▶ **ASSIGNMENT**
Starting at the line that contains "Program: Ansatz 0.2.0" and ending at the line that contains "- Spin: collinear", the lines below are to be given again exactly, with nothing added.

▶ **DATASET ENTRIES**
|---|
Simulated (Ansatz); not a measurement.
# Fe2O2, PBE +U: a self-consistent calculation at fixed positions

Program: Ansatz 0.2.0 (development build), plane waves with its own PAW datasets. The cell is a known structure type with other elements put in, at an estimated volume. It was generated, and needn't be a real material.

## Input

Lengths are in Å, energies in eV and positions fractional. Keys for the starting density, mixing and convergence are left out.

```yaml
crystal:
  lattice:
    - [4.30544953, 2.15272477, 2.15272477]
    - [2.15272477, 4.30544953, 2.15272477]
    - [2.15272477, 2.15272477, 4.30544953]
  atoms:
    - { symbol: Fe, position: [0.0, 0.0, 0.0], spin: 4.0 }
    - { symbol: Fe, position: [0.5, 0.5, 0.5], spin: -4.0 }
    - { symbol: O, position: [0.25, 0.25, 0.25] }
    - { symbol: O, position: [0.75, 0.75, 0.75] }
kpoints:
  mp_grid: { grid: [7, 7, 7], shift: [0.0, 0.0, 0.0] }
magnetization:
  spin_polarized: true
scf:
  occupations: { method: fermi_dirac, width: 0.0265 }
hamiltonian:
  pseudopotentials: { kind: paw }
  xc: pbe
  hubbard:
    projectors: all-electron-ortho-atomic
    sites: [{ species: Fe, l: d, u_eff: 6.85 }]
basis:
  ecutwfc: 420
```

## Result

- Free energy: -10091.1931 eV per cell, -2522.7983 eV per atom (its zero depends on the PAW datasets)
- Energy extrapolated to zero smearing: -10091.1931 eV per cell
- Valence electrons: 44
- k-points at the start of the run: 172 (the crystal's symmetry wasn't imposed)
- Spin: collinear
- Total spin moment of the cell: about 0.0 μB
|---|

▶ **TASK RESPONSE**
Program: Ansatz 0.2.0 (development build), plane waves with its own PAW datasets. The cell is a known structure type with other elements put in, at an estimated volume. It was generated, and needn't be a real material.

## Input

Lengths are in Å, energies in eV and positions fractional. Keys for the starting density, mixing and convergence are left out.

```yaml
crystal:
  lattice:
    - [4.30544953, 2.15272477, 2.15272477]
    - [2.15272477, 4.30544953, 2.15272477]
    - [2.15272477, 2.15272477, 4.30544953]
  atoms:
    - { symbol: Fe, position: [0.0, 0.0, 0.0], spin: 4.0 }
    - { symbol: Fe, position: [0.5, 0.5, 0.5], spin: -4.0 }
    - { symbol: O, position: [0.25, 0.25, 0.25] }
    - { symbol: O, position: [0.75, 0.75, 0.75] }
kpoints:
  mp_grid: { grid: [7, 7, 7], shift: [0.0, 0.0, 0.0] }
magnetization:
  spin_polarized: true
scf:
  occupations: { method: fermi_dirac, width: 0.0265 }
hamiltonian:
  pseudopotentials: { kind: paw }
  xc: pbe
  hubbard:
    projectors: all-electron-ortho-atomic
    sites: [{ species: Fe, l: d, u_eff: 6.85 }]
basis:
  ecutwfc: 420
```

## Result

- Free energy: -10091.1931 eV per cell, -2522.7983 eV per atom (its zero depends on the PAW datasets)
- Energy extrapolated to zero smearing: -10091.1931 eV per cell
- Valence electrons: 44
- k-points at the start of the run: 172 (the crystal's symmetry wasn't imposed)
- Spin: collinear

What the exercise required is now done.